*-*-*

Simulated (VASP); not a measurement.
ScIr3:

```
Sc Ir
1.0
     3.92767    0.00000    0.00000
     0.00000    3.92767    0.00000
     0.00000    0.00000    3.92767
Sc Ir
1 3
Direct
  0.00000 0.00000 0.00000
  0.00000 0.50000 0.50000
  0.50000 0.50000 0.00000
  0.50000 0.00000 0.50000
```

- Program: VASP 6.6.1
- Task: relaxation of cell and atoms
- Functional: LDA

*-*-*

Work item – Give the records above again, word for word.

Task response –
Simulated (VASP); not a measurement.
ScIr3:

```
Sc Ir
1.0
     3.92767    0.00000    0.00000
     0.00000    3.92767    0.00000
     0.00000    0.00000    3.92767
Sc Ir
1 3
Direct
  0.00000 0.00000 0.00000
  0.00000 0.50000 0.50000
  0.50000 0.50000 0.00000
  0.50000 0.00000 0.50000
```

- Program: VASP 6.6.1
- Task: relaxation of cell and atoms
- Functional: LDA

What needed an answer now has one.